• **Work instruction**
Copy verbatim the material from its first line to the line that holds "Octopus 16.4. Earlier", including that line.

(Listed entries begins)
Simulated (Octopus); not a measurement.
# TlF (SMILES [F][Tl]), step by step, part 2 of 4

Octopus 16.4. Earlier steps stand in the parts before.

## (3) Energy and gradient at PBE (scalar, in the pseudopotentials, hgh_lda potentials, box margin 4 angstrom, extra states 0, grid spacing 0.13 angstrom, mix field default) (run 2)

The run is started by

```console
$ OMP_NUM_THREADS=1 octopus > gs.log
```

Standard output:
(Listed entries ends)

• **Task response**
Simulated (Octopus); not a measurement.
# TlF (SMILES [F][Tl]), step by step, part 2 of 4

Octopus 16.4. Earlier steps stand in the parts before.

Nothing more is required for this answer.